__Required action__
In the listing below, the line containing "Caveats: the cell" marks the end; copy exactly every line from the first through that one.

__Provided records__
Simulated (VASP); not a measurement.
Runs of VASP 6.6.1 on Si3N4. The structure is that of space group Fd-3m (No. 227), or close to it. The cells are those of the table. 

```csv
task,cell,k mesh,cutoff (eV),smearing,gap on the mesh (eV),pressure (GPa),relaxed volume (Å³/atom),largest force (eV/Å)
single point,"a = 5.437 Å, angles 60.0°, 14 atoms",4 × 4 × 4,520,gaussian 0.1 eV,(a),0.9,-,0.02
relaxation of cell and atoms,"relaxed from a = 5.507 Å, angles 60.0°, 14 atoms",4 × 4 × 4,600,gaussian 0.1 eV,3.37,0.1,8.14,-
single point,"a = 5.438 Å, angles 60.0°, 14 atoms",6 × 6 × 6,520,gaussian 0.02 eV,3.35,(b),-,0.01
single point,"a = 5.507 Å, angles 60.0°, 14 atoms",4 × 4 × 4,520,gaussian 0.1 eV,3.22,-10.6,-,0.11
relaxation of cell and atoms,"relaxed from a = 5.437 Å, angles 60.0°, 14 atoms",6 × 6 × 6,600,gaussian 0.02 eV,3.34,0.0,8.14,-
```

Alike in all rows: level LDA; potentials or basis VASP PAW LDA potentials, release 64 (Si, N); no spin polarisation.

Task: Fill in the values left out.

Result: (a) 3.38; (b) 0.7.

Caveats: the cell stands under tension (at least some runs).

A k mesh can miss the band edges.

__Task response__
Simulated (VASP); not a measurement.
Runs of VASP 6.6.1 on Si3N4. The structure is that of space group Fd-3m (No. 227), or close to it. The cells are those of the table. 

```csv
task,cell,k mesh,cutoff (eV),smearing,gap on the mesh (eV),pressure (GPa),relaxed volume (Å³/atom),largest force (eV/Å)
single point,"a = 5.437 Å, angles 60.0°, 14 atoms",4 × 4 × 4,520,gaussian 0.1 eV,(a),0.9,-,0.02
relaxation of cell and atoms,"relaxed from a = 5.507 Å, angles 60.0°, 14 atoms",4 × 4 × 4,600,gaussian 0.1 eV,3.37,0.1,8.14,-
single point,"a = 5.438 Å, angles 60.0°, 14 atoms",6 × 6 × 6,520,gaussian 0.02 eV,3.35,(b),-,0.01
single point,"a = 5.507 Å, angles 60.0°, 14 atoms",4 × 4 × 4,520,gaussian 0.1 eV,3.22,-10.6,-,0.11
relaxation of cell and atoms,"relaxed from a = 5.437 Å, angles 60.0°, 14 atoms",6 × 6 × 6,600,gaussian 0.02 eV,3.34,0.0,8.14,-
```

Alike in all rows: level LDA; potentials or basis VASP PAW LDA potentials, release 64 (Si, N); no spin polarisation.

Task: Fill in the values left out.

Result: (a) 3.38; (b) 0.7.

Caveats: the cell stands under tension (at least some runs).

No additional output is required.